### Work task:
This exercise asks for the records to be retyped exactly as they read.

### Supplied records:
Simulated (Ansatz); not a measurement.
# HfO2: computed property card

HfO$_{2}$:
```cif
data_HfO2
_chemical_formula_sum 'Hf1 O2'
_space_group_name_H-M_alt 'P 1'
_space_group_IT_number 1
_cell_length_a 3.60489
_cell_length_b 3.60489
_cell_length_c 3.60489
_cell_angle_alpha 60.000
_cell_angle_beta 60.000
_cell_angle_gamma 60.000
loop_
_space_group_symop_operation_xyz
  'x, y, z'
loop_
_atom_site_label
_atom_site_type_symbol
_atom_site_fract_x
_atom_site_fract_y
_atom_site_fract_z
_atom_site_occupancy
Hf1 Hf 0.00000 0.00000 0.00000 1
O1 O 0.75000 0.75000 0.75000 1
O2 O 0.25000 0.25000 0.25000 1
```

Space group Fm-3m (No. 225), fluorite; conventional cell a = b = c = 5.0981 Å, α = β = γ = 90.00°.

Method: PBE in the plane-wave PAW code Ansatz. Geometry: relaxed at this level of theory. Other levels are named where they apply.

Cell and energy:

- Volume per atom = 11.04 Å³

### Your response:
Simulated (Ansatz); not a measurement.
# HfO2: computed property card

HfO$_{2}$:
```cif
data_HfO2
_chemical_formula_sum 'Hf1 O2'
_space_group_name_H-M_alt 'P 1'
_space_group_IT_number 1
_cell_length_a 3.60489
_cell_length_b 3.60489
_cell_length_c 3.60489
_cell_angle_alpha 60.000
_cell_angle_beta 60.000
_cell_angle_gamma 60.000
loop_
_space_group_symop_operation_xyz
  'x, y, z'
loop_
_atom_site_label
_atom_site_type_symbol
_atom_site_fract_x
_atom_site_fract_y
_atom_site_fract_z
_atom_site_occupancy
Hf1 Hf 0.00000 0.00000 0.00000 1
O1 O 0.75000 0.75000 0.75000 1
O2 O 0.25000 0.25000 0.25000 1
```

Space group Fm-3m (No. 225), fluorite; conventional cell a = b = c = 5.0981 Å, α = β = γ = 90.00°.

Method: PBE in the plane-wave PAW code Ansatz. Geometry: relaxed at this level of theory. Other levels are named where they apply.

Cell and energy:

- Volume per atom = 11.04 Å³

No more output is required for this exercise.